*** Opening of DATA SECTION ***

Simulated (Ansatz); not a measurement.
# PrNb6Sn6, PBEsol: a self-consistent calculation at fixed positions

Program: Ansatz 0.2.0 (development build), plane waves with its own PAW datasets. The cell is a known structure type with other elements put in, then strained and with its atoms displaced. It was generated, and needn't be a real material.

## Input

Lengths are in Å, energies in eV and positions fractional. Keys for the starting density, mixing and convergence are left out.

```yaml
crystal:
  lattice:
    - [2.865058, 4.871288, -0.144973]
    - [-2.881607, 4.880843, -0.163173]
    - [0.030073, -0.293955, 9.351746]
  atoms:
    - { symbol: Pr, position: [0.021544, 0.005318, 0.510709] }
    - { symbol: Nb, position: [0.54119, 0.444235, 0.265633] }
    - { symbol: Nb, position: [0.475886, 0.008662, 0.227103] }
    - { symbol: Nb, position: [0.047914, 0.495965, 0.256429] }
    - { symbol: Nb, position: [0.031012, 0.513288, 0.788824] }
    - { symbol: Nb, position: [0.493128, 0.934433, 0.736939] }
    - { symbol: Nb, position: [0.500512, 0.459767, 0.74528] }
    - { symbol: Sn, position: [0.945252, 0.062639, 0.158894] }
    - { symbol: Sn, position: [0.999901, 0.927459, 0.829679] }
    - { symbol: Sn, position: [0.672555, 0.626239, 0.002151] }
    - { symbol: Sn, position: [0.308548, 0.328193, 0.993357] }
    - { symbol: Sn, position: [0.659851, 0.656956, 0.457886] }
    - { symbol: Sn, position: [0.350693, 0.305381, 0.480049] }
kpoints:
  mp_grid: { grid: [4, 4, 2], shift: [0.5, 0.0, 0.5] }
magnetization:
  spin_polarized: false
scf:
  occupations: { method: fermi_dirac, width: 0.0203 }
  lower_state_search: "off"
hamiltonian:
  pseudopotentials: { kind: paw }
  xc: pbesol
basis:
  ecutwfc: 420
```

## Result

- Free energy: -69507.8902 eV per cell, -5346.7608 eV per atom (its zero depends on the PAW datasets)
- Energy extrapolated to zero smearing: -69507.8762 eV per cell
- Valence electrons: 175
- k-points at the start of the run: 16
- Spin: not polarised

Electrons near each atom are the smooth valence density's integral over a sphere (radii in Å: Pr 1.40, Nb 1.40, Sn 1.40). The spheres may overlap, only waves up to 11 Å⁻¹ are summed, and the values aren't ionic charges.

*** Close of DATA SECTION ***

Retype only the lines above between the line with "- Free energy: -69507.8902" and the line with "- Spin: not polarised", counting those two lines as well, and keep every character as it is.

EXERCISE ANSWER:
- Free energy: -69507.8902 eV per cell, -5346.7608 eV per atom (its zero depends on the PAW datasets)
- Energy extrapolated to zero smearing: -69507.8762 eV per cell
- Valence electrons: 175
- k-points at the start of the run: 16
- Spin: not polarised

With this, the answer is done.